## Assignment
The entries that follow include a run beginning at the line with "Notes on the" and ending at the line with "indirect, A → Γ |"; restate that run word for word and leave the rest out.

------

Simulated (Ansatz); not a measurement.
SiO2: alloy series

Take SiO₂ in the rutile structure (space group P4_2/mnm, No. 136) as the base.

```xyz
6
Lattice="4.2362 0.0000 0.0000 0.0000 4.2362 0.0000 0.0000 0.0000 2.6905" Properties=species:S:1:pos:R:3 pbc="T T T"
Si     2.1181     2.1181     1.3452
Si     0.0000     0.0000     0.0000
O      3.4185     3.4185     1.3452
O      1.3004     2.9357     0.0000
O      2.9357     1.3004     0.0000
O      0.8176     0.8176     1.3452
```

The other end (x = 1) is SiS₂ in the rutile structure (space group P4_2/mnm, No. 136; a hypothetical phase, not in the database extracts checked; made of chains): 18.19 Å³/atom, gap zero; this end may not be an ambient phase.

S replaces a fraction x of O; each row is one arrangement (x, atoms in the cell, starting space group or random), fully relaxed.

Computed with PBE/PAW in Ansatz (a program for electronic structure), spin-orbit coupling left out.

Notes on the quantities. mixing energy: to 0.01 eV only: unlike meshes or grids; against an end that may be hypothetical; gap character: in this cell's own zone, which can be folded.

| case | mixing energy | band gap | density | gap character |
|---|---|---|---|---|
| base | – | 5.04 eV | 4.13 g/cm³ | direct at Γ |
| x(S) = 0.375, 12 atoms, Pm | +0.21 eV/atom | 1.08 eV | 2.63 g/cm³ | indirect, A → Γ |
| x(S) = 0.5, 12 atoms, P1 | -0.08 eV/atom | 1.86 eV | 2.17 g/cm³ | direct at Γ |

------

## Your solution
Notes on the quantities. mixing energy: to 0.01 eV only: unlike meshes or grids; against an end that may be hypothetical; gap character: in this cell's own zone, which can be folded.

| case | mixing energy | band gap | density | gap character |
|---|---|---|---|---|
| base | – | 5.04 eV | 4.13 g/cm³ | direct at Γ |
| x(S) = 0.375, 12 atoms, Pm | +0.21 eV/atom | 1.08 eV | 2.63 g/cm³ | indirect, A → Γ |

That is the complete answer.